> _ASSIGNMENT_: Everything in the listing should be restated word for word.

***** GIVEN INFORMATION

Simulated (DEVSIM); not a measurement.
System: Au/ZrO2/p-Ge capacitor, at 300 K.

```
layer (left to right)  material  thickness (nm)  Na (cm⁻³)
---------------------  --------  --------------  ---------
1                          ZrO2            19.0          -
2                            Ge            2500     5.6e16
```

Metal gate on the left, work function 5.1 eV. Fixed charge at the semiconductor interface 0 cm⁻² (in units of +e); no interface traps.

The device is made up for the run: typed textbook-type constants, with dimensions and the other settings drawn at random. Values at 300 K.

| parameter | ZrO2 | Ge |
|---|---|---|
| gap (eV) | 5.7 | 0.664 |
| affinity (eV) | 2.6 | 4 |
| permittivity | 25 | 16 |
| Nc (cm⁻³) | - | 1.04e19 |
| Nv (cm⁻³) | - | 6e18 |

**********

> _ANSWER SECTION_:
Simulated (DEVSIM); not a measurement.
System: Au/ZrO2/p-Ge capacitor, at 300 K.

```
layer (left to right)  material  thickness (nm)  Na (cm⁻³)
---------------------  --------  --------------  ---------
1                          ZrO2            19.0          -
2                            Ge            2500     5.6e16
```

Metal gate on the left, work function 5.1 eV. Fixed charge at the semiconductor interface 0 cm⁻² (in units of +e); no interface traps.

The device is made up for the run: typed textbook-type constants, with dimensions and the other settings drawn at random. Values at 300 K.

| parameter | ZrO2 | Ge |
|---|---|---|
| gap (eV) | 5.7 | 0.664 |
| affinity (eV) | 2.6 | 4 |
| permittivity | 25 | 16 |
| Nc (cm⁻³) | - | 1.04e19 |
| Nv (cm⁻³) | - | 6e18 |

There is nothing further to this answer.